Data provided:
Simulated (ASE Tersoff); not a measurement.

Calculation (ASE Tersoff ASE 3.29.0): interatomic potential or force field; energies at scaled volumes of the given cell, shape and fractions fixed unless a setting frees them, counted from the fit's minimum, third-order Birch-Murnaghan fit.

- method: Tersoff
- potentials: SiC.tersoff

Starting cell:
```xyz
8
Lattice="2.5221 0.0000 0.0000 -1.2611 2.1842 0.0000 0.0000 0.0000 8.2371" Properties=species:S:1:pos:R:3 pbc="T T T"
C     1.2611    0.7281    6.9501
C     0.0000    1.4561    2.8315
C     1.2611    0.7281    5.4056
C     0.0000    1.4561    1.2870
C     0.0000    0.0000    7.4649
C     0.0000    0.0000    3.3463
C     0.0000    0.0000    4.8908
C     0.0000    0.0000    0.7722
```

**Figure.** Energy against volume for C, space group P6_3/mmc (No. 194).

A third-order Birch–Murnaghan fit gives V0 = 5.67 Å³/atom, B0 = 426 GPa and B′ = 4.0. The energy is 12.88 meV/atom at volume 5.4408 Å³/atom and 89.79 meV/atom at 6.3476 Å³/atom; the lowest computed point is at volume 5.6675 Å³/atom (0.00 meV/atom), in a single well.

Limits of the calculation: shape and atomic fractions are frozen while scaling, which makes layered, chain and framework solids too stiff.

Work instruction: Set down all of the entries again, keeping every line exactly as it is.

Worked solution:
Simulated (ASE Tersoff); not a measurement.

Calculation (ASE Tersoff ASE 3.29.0): interatomic potential or force field; energies at scaled volumes of the given cell, shape and fractions fixed unless a setting frees them, counted from the fit's minimum, third-order Birch-Murnaghan fit.

- method: Tersoff
- potentials: SiC.tersoff

Starting cell:
```xyz
8
Lattice="2.5221 0.0000 0.0000 -1.2611 2.1842 0.0000 0.0000 0.0000 8.2371" Properties=species:S:1:pos:R:3 pbc="T T T"
C     1.2611    0.7281    6.9501
C     0.0000    1.4561    2.8315
C     1.2611    0.7281    5.4056
C     0.0000    1.4561    1.2870
C     0.0000    0.0000    7.4649
C     0.0000    0.0000    3.3463
C     0.0000    0.0000    4.8908
C     0.0000    0.0000    0.7722
```

**Figure.** Energy against volume for C, space group P6_3/mmc (No. 194).

A third-order Birch–Murnaghan fit gives V0 = 5.67 Å³/atom, B0 = 426 GPa and B′ = 4.0. The energy is 12.88 meV/atom at volume 5.4408 Å³/atom and 89.79 meV/atom at 6.3476 Å³/atom; the lowest computed point is at volume 5.6675 Å³/atom (0.00 meV/atom), in a single well.

Limits of the calculation: shape and atomic fractions are frozen while scaling, which makes layered, chain and framework solids too stiff.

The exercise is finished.